◇ ◇ ◇ ◇ ◇

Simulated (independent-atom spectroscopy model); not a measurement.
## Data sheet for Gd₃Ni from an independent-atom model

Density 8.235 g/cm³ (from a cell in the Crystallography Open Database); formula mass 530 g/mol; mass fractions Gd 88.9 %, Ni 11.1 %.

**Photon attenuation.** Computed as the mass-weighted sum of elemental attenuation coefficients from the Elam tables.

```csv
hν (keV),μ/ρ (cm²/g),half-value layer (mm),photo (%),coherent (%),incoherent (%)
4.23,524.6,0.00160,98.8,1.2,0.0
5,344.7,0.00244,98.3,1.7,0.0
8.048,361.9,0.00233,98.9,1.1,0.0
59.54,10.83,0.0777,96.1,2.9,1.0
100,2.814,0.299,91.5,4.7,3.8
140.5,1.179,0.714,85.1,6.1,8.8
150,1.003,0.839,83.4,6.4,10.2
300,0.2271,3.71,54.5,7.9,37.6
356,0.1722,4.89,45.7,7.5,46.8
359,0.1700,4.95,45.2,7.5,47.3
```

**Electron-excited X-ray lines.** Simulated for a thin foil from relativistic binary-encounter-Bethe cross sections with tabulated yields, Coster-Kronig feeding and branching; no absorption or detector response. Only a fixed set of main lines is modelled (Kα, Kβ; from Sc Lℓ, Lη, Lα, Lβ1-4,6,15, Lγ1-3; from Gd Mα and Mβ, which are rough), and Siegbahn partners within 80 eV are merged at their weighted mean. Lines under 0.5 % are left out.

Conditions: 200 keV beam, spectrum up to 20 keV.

◇ ◇ ◇ ◇ ◇

**Activity:** Set down the lines of the listing above verbatim, first line through the line containing "are left out.", inclusive; add no other lines.

**Answer area:**
Simulated (independent-atom spectroscopy model); not a measurement.
## Data sheet for Gd₃Ni from an independent-atom model

Density 8.235 g/cm³ (from a cell in the Crystallography Open Database); formula mass 530 g/mol; mass fractions Gd 88.9 %, Ni 11.1 %.

**Photon attenuation.** Computed as the mass-weighted sum of elemental attenuation coefficients from the Elam tables.

```csv
hν (keV),μ/ρ (cm²/g),half-value layer (mm),photo (%),coherent (%),incoherent (%)
4.23,524.6,0.00160,98.8,1.2,0.0
5,344.7,0.00244,98.3,1.7,0.0
8.048,361.9,0.00233,98.9,1.1,0.0
59.54,10.83,0.0777,96.1,2.9,1.0
100,2.814,0.299,91.5,4.7,3.8
140.5,1.179,0.714,85.1,6.1,8.8
150,1.003,0.839,83.4,6.4,10.2
300,0.2271,3.71,54.5,7.9,37.6
356,0.1722,4.89,45.7,7.5,46.8
359,0.1700,4.95,45.2,7.5,47.3
```

**Electron-excited X-ray lines.** Simulated for a thin foil from relativistic binary-encounter-Bethe cross sections with tabulated yields, Coster-Kronig feeding and branching; no absorption or detector response. Only a fixed set of main lines is modelled (Kα, Kβ; from Sc Lℓ, Lη, Lα, Lβ1-4,6,15, Lγ1-3; from Gd Mα and Mβ, which are rough), and Siegbahn partners within 80 eV are merged at their weighted mean. Lines under 0.5 % are left out.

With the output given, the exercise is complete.